- [WORK INSTRUCTION]: When you reach the line in the listing below that contains "### 2. Base: Cu", begin returning lines exactly as written, and stop after the line that contains "Wall time 18". Return no other lines.

--- DATA SUPPLIED Enclosed Below ---
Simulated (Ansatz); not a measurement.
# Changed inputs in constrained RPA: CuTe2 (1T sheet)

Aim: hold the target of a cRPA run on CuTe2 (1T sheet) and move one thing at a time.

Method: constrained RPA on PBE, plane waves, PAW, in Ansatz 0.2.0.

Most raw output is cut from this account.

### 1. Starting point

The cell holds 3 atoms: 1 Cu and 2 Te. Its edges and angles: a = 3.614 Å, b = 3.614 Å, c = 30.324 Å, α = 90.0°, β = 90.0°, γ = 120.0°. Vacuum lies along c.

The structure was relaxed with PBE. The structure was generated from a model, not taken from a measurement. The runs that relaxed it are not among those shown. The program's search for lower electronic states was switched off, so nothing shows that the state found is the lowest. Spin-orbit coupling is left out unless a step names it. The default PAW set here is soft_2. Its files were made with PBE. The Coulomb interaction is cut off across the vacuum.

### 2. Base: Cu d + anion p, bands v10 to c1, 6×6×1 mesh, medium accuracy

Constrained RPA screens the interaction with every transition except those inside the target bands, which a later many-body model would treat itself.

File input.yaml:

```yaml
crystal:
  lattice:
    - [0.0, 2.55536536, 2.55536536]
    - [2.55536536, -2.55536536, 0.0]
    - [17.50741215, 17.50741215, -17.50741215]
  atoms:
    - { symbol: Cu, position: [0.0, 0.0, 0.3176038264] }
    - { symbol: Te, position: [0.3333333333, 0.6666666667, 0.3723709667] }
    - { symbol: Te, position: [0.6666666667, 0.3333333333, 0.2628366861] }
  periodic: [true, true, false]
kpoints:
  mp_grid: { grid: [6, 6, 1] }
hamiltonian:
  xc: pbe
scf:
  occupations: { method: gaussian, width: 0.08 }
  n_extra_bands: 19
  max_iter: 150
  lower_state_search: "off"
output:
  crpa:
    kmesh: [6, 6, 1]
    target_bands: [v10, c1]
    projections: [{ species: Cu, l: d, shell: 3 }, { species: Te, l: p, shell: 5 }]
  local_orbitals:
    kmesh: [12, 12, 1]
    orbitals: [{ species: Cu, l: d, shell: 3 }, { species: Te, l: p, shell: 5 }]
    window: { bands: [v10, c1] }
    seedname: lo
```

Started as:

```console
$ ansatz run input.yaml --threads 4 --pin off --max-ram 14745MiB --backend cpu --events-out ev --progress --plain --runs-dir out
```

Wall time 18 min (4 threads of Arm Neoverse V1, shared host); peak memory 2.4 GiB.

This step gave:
--- End of Enclosed DATA SUPPLIED ---

- [ANSWER AREA]:
### 2. Base: Cu d + anion p, bands v10 to c1, 6×6×1 mesh, medium accuracy

Constrained RPA screens the interaction with every transition except those inside the target bands, which a later many-body model would treat itself.

File input.yaml:

```yaml
crystal:
  lattice:
    - [0.0, 2.55536536, 2.55536536]
    - [2.55536536, -2.55536536, 0.0]
    - [17.50741215, 17.50741215, -17.50741215]
  atoms:
    - { symbol: Cu, position: [0.0, 0.0, 0.3176038264] }
    - { symbol: Te, position: [0.3333333333, 0.6666666667, 0.3723709667] }
    - { symbol: Te, position: [0.6666666667, 0.3333333333, 0.2628366861] }
  periodic: [true, true, false]
kpoints:
  mp_grid: { grid: [6, 6, 1] }
hamiltonian:
  xc: pbe
scf:
  occupations: { method: gaussian, width: 0.08 }
  n_extra_bands: 19
  max_iter: 150
  lower_state_search: "off"
output:
  crpa:
    kmesh: [6, 6, 1]
    target_bands: [v10, c1]
    projections: [{ species: Cu, l: d, shell: 3 }, { species: Te, l: p, shell: 5 }]
  local_orbitals:
    kmesh: [12, 12, 1]
    orbitals: [{ species: Cu, l: d, shell: 3 }, { species: Te, l: p, shell: 5 }]
    window: { bands: [v10, c1] }
    seedname: lo
```

Started as:

```console
$ ansatz run input.yaml --threads 4 --pin off --max-ram 14745MiB --backend cpu --events-out ev --progress --plain --runs-dir out
```

Wall time 18 min (4 threads of Arm Neoverse V1, shared host); peak memory 2.4 GiB.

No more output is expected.